== == ==

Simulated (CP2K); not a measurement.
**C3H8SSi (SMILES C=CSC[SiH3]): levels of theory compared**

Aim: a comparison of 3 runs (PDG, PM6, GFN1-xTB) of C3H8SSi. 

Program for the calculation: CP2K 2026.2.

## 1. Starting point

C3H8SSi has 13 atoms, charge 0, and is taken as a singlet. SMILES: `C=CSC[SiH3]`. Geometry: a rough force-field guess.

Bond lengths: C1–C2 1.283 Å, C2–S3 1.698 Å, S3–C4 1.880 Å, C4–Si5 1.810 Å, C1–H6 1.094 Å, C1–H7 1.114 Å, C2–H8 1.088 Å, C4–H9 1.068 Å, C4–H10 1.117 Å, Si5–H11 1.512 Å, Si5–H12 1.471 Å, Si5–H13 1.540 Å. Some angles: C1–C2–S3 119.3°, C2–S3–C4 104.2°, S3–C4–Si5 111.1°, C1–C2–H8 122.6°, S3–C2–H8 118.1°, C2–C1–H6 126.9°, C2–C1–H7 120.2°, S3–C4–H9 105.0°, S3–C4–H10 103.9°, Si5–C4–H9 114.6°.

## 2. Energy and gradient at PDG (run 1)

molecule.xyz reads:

== == ==

◆ **Assignment**:
The full listing must be retyped precisely, with no line left out.

◆ **Worked solution**:
Simulated (CP2K); not a measurement.
**C3H8SSi (SMILES C=CSC[SiH3]): levels of theory compared**

Aim: a comparison of 3 runs (PDG, PM6, GFN1-xTB) of C3H8SSi. 

Program for the calculation: CP2K 2026.2.

## 1. Starting point

C3H8SSi has 13 atoms, charge 0, and is taken as a singlet. SMILES: `C=CSC[SiH3]`. Geometry: a rough force-field guess.

Bond lengths: C1–C2 1.283 Å, C2–S3 1.698 Å, S3–C4 1.880 Å, C4–Si5 1.810 Å, C1–H6 1.094 Å, C1–H7 1.114 Å, C2–H8 1.088 Å, C4–H9 1.068 Å, C4–H10 1.117 Å, Si5–H11 1.512 Å, Si5–H12 1.471 Å, Si5–H13 1.540 Å. Some angles: C1–C2–S3 119.3°, C2–S3–C4 104.2°, S3–C4–Si5 111.1°, C1–C2–H8 122.6°, S3–C2–H8 118.1°, C2–C1–H6 126.9°, C2–C1–H7 120.2°, S3–C4–H9 105.0°, S3–C4–H10 103.9°, Si5–C4–H9 114.6°.

## 2. Energy and gradient at PDG (run 1)

molecule.xyz reads:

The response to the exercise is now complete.